________________________________________
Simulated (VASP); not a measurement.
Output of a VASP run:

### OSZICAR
________________________________________

> WORK INSTRUCTION:
Print the material in full, exactly as written.

> WRITTEN RESPONSE:
Simulated (VASP); not a measurement.
Output of a VASP run:

### OSZICAR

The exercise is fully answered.